**Work instruction**
The records below must be duplicated exactly, character for character.

BEGIN The data

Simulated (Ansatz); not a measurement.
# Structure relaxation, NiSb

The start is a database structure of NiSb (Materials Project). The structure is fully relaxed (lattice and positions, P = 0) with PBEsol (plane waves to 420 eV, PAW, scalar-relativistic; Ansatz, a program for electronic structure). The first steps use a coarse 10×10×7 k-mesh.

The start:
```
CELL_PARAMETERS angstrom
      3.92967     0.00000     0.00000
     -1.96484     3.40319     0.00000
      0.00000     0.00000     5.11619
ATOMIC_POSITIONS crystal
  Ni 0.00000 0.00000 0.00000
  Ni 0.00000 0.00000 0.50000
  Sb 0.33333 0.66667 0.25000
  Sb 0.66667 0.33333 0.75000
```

END The data

**Written reply**
Simulated (Ansatz); not a measurement.
# Structure relaxation, NiSb

The start is a database structure of NiSb (Materials Project). The structure is fully relaxed (lattice and positions, P = 0) with PBEsol (plane waves to 420 eV, PAW, scalar-relativistic; Ansatz, a program for electronic structure). The first steps use a coarse 10×10×7 k-mesh.

The start:
```
CELL_PARAMETERS angstrom
      3.92967     0.00000     0.00000
     -1.96484     3.40319     0.00000
      0.00000     0.00000     5.11619
ATOMIC_POSITIONS crystal
  Ni 0.00000 0.00000 0.00000
  Ni 0.00000 0.00000 0.50000
  Sb 0.33333 0.66667 0.25000
  Sb 0.66667 0.33333 0.75000
```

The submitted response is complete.